**WORK ITEM**
Go through the data from its first line and retype each line, stopping once the line containing "## 1. The starting structure" has been retyped.

**RECORDS SUPPLIED**
----------------

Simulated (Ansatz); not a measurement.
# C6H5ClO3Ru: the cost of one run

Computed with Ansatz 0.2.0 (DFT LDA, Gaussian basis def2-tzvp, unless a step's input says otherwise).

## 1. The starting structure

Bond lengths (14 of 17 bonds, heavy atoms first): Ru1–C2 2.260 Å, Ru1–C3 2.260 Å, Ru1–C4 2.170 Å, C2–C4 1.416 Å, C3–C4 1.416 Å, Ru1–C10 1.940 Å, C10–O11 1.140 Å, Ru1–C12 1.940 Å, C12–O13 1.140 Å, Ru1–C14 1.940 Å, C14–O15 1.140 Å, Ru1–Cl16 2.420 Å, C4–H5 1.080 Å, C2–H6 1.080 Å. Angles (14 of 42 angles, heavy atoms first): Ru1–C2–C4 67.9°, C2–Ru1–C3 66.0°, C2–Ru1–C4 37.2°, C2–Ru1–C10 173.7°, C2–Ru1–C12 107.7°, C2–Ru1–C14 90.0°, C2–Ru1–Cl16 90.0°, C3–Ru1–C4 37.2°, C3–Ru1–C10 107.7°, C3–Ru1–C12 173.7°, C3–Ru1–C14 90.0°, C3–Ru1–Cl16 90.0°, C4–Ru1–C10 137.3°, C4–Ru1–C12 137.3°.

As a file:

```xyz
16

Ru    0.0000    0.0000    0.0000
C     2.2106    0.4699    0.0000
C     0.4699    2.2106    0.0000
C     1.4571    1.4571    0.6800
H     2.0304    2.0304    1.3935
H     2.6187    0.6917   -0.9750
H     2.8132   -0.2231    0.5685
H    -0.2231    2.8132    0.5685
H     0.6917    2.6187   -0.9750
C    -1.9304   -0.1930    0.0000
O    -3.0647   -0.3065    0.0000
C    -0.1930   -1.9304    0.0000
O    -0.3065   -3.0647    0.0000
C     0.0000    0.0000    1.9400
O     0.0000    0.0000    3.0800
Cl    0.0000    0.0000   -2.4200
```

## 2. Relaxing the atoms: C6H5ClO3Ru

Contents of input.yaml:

----------------

**RESPONSE**
Simulated (Ansatz); not a measurement.
# C6H5ClO3Ru: the cost of one run

Computed with Ansatz 0.2.0 (DFT LDA, Gaussian basis def2-tzvp, unless a step's input says otherwise).

## 1. The starting structure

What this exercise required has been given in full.